■ REQUIREMENT:
A word-for-word restatement of every record is required.

STORED DATA section start
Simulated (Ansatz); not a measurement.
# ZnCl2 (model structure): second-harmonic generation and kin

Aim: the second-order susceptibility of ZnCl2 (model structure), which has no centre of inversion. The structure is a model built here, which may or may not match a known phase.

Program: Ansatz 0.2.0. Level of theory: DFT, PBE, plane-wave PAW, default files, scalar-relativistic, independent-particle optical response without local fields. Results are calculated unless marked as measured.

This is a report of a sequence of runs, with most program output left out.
STORED DATA section end

■ WORKED SOLUTION:
Simulated (Ansatz); not a measurement.
# ZnCl2 (model structure): second-harmonic generation and kin

Aim: the second-order susceptibility of ZnCl2 (model structure), which has no centre of inversion. The structure is a model built here, which may or may not match a known phase.

Program: Ansatz 0.2.0. Level of theory: DFT, PBE, plane-wave PAW, default files, scalar-relativistic, independent-particle optical response without local fields. Results are calculated unless marked as measured.

This is a report of a sequence of runs, with most program output left out.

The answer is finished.